_Recorded data_.
◇ ◇ ◇ ◇ ◇ ◇ ◇

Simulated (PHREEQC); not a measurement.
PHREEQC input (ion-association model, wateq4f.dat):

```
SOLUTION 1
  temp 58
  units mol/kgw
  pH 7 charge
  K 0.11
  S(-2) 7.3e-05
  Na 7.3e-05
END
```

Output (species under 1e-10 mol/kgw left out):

◇ ◇ ◇ ◇ ◇ ◇ ◇

_Task item_. Restate all of the data above. Match it word for word.

_Reply_.
Simulated (PHREEQC); not a measurement.
PHREEQC input (ion-association model, wateq4f.dat):

```
SOLUTION 1
  temp 58
  units mol/kgw
  pH 7 charge
  K 0.11
  S(-2) 7.3e-05
  Na 7.3e-05
END
```

Output (species under 1e-10 mol/kgw left out):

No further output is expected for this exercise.